Information provided:
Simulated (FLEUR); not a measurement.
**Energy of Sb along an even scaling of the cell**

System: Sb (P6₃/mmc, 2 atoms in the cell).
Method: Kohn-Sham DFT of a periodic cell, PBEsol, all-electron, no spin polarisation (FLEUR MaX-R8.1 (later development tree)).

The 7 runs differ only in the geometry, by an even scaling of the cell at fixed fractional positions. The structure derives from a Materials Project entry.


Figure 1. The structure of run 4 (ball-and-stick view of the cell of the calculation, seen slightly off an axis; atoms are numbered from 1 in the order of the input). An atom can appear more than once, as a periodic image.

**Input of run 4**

Requirement: Your answer consists solely of the lines from the top of the records above through the line that contains "Method: Kohn-Sham DFT", each echoed exactly.

Expected answer:
Simulated (FLEUR); not a measurement.
**Energy of Sb along an even scaling of the cell**

System: Sb (P6₃/mmc, 2 atoms in the cell).
Method: Kohn-Sham DFT of a periodic cell, PBEsol, all-electron, no spin polarisation (FLEUR MaX-R8.1 (later development tree)).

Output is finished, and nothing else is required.